START PROVIDED DATA

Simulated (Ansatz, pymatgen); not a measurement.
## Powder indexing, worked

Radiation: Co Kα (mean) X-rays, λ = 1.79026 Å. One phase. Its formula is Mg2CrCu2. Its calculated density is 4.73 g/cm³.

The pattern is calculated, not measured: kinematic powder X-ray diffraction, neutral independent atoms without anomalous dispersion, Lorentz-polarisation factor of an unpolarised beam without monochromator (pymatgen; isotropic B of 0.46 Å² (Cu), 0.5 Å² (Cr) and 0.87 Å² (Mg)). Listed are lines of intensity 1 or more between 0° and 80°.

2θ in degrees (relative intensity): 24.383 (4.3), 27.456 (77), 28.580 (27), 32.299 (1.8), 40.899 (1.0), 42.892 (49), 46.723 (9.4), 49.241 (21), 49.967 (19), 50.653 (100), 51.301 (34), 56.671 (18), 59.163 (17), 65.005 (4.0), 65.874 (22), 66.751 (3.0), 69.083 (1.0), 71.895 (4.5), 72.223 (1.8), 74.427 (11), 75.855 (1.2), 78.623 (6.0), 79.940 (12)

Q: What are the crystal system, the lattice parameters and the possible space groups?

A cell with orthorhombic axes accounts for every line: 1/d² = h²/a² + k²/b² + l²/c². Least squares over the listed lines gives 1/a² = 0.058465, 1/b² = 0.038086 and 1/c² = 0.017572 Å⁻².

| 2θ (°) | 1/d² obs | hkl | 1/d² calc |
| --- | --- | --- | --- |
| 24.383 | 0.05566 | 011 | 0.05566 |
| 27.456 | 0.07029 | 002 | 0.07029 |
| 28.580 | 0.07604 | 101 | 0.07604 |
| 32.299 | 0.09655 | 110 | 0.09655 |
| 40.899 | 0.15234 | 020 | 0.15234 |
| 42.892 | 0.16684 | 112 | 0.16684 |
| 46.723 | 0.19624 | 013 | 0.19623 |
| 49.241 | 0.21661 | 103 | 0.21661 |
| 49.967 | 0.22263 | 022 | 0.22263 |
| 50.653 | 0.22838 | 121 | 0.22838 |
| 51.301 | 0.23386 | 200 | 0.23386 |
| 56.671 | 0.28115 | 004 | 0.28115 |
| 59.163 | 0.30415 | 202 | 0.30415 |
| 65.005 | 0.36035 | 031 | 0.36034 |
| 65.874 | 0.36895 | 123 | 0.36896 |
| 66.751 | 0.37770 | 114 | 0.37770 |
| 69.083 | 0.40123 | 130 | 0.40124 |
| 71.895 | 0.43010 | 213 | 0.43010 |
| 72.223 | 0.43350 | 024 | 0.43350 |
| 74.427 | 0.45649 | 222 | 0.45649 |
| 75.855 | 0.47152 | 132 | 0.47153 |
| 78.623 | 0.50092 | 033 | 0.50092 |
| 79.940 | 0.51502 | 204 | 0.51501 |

END PROVIDED DATA

→ **WORK ORDER**:
For this task, write out exactly the lines of the entries above, starting at the line with "101 | 0.07604 |" and ending at the line with "121 | 0.22838 |", both included, and no others.

→ **RESPONSE**:
| 28.580 | 0.07604 | 101 | 0.07604 |
| 32.299 | 0.09655 | 110 | 0.09655 |
| 40.899 | 0.15234 | 020 | 0.15234 |
| 42.892 | 0.16684 | 112 | 0.16684 |
| 46.723 | 0.19624 | 013 | 0.19623 |
| 49.241 | 0.21661 | 103 | 0.21661 |
| 49.967 | 0.22263 | 022 | 0.22263 |
| 50.653 | 0.22838 | 121 | 0.22838 |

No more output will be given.